● Activity: Every record below, from the first line to the last, is to be set down again exactly.

___

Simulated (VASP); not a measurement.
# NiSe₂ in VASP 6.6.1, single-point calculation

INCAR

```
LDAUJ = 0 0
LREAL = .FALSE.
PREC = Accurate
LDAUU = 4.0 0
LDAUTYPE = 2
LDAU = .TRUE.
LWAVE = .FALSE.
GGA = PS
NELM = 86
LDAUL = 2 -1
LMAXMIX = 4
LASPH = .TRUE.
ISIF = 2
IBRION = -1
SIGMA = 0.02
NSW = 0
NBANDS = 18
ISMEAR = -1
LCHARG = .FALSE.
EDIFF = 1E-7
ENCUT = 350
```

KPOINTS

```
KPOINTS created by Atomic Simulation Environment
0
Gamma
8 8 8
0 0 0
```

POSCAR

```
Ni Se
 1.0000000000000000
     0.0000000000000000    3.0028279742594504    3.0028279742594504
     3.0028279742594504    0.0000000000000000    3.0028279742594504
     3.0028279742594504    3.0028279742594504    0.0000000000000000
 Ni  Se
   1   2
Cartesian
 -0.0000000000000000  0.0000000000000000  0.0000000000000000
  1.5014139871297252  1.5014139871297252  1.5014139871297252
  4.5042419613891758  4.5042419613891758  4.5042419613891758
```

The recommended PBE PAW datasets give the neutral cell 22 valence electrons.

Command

___

● Exercise solution:
Simulated (VASP); not a measurement.
# NiSe₂ in VASP 6.6.1, single-point calculation

INCAR

```
LDAUJ = 0 0
LREAL = .FALSE.
PREC = Accurate
LDAUU = 4.0 0
LDAUTYPE = 2
LDAU = .TRUE.
LWAVE = .FALSE.
GGA = PS
NELM = 86
LDAUL = 2 -1
LMAXMIX = 4
LASPH = .TRUE.
ISIF = 2
IBRION = -1
SIGMA = 0.02
NSW = 0
NBANDS = 18
ISMEAR = -1
LCHARG = .FALSE.
EDIFF = 1E-7
ENCUT = 350
```

KPOINTS

```
KPOINTS created by Atomic Simulation Environment
0
Gamma
8 8 8
0 0 0
```

POSCAR

```
Ni Se
 1.0000000000000000
     0.0000000000000000    3.0028279742594504    3.0028279742594504
     3.0028279742594504    0.0000000000000000    3.0028279742594504
     3.0028279742594504    3.0028279742594504    0.0000000000000000
 Ni  Se
   1   2
Cartesian
 -0.0000000000000000  0.0000000000000000  0.0000000000000000
  1.5014139871297252  1.5014139871297252  1.5014139871297252
  4.5042419613891758  4.5042419613891758  4.5042419613891758
```

The recommended PBE PAW datasets give the neutral cell 22 valence electrons.

Command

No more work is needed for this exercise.